- _Entries shown_
┄┄┄┄┄┄┄┄┄┄┄┄┄┄┄┄┄┄┄┄
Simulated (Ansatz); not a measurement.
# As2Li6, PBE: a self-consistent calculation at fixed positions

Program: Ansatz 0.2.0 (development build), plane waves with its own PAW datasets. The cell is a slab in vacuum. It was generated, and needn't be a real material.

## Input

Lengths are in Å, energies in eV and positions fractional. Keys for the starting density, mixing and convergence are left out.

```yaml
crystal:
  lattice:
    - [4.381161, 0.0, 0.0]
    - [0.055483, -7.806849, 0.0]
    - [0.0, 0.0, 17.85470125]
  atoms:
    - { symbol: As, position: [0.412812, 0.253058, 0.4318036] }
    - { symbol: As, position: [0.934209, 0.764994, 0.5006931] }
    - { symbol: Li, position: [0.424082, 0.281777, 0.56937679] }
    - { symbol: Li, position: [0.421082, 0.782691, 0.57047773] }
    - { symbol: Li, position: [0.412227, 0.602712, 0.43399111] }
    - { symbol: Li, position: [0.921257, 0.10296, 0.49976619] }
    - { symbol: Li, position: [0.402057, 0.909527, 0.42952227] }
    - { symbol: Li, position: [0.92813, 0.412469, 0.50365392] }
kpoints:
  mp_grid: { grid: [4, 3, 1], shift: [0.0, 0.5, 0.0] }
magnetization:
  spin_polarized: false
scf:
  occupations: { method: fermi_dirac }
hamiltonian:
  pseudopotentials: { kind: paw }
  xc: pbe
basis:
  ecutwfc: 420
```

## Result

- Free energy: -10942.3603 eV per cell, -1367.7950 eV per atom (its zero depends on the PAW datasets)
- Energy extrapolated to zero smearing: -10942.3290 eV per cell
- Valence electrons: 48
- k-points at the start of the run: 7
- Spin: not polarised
┄┄┄┄┄┄┄┄┄┄┄┄┄┄┄┄┄┄┄┄

- _Requirement_
Reproduce the records exactly, keeping every line.

- _Exercise solution_
Simulated (Ansatz); not a measurement.
# As2Li6, PBE: a self-consistent calculation at fixed positions

Program: Ansatz 0.2.0 (development build), plane waves with its own PAW datasets. The cell is a slab in vacuum. It was generated, and needn't be a real material.

## Input

Lengths are in Å, energies in eV and positions fractional. Keys for the starting density, mixing and convergence are left out.

```yaml
crystal:
  lattice:
    - [4.381161, 0.0, 0.0]
    - [0.055483, -7.806849, 0.0]
    - [0.0, 0.0, 17.85470125]
  atoms:
    - { symbol: As, position: [0.412812, 0.253058, 0.4318036] }
    - { symbol: As, position: [0.934209, 0.764994, 0.5006931] }
    - { symbol: Li, position: [0.424082, 0.281777, 0.56937679] }
    - { symbol: Li, position: [0.421082, 0.782691, 0.57047773] }
    - { symbol: Li, position: [0.412227, 0.602712, 0.43399111] }
    - { symbol: Li, position: [0.921257, 0.10296, 0.49976619] }
    - { symbol: Li, position: [0.402057, 0.909527, 0.42952227] }
    - { symbol: Li, position: [0.92813, 0.412469, 0.50365392] }
kpoints:
  mp_grid: { grid: [4, 3, 1], shift: [0.0, 0.5, 0.0] }
magnetization:
  spin_polarized: false
scf:
  occupations: { method: fermi_dirac }
hamiltonian:
  pseudopotentials: { kind: paw }
  xc: pbe
basis:
  ecutwfc: 420
```

## Result

- Free energy: -10942.3603 eV per cell, -1367.7950 eV per atom (its zero depends on the PAW datasets)
- Energy extrapolated to zero smearing: -10942.3290 eV per cell
- Valence electrons: 48
- k-points at the start of the run: 7
- Spin: not polarised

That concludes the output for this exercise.